_Material provided_.
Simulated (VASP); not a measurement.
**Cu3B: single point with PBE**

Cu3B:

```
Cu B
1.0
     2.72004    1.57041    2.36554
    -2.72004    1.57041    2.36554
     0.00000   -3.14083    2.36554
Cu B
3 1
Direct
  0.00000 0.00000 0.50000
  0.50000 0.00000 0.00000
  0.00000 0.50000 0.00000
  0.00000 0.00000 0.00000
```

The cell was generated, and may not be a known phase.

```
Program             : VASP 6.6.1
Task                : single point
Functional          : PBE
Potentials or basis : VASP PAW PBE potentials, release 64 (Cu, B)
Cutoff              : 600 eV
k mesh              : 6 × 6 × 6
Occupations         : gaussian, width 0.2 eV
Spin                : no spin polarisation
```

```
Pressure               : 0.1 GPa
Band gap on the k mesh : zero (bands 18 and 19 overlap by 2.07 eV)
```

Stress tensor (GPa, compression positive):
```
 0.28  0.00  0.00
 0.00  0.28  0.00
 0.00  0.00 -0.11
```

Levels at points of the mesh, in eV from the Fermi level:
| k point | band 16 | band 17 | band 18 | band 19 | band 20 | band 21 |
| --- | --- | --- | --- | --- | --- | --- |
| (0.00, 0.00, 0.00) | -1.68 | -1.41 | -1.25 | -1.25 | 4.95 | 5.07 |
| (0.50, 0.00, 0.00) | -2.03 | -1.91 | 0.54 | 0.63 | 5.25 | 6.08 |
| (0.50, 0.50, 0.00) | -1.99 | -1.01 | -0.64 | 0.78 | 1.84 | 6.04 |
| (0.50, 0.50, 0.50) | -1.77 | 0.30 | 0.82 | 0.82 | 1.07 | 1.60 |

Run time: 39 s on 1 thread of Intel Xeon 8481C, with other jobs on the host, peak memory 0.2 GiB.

_Work order_.
Your output is to be the lines of the listing, exact and complete, starting at the first and ending with the line that contains "1.07 | 1.60 |".

_Task response_.
Simulated (VASP); not a measurement.
**Cu3B: single point with PBE**

Cu3B:

```
Cu B
1.0
     2.72004    1.57041    2.36554
    -2.72004    1.57041    2.36554
     0.00000   -3.14083    2.36554
Cu B
3 1
Direct
  0.00000 0.00000 0.50000
  0.50000 0.00000 0.00000
  0.00000 0.50000 0.00000
  0.00000 0.00000 0.00000
```

The cell was generated, and may not be a known phase.

```
Program             : VASP 6.6.1
Task                : single point
Functional          : PBE
Potentials or basis : VASP PAW PBE potentials, release 64 (Cu, B)
Cutoff              : 600 eV
k mesh              : 6 × 6 × 6
Occupations         : gaussian, width 0.2 eV
Spin                : no spin polarisation
```

```
Pressure               : 0.1 GPa
Band gap on the k mesh : zero (bands 18 and 19 overlap by 2.07 eV)
```

Stress tensor (GPa, compression positive):
```
 0.28  0.00  0.00
 0.00  0.28  0.00
 0.00  0.00 -0.11
```

Levels at points of the mesh, in eV from the Fermi level:
| k point | band 16 | band 17 | band 18 | band 19 | band 20 | band 21 |
| --- | --- | --- | --- | --- | --- | --- |
| (0.00, 0.00, 0.00) | -1.68 | -1.41 | -1.25 | -1.25 | 4.95 | 5.07 |
| (0.50, 0.00, 0.00) | -2.03 | -1.91 | 0.54 | 0.63 | 5.25 | 6.08 |
| (0.50, 0.50, 0.00) | -1.99 | -1.01 | -0.64 | 0.78 | 1.84 | 6.04 |
| (0.50, 0.50, 0.50) | -1.77 | 0.30 | 0.82 | 0.82 | 1.07 | 1.60 |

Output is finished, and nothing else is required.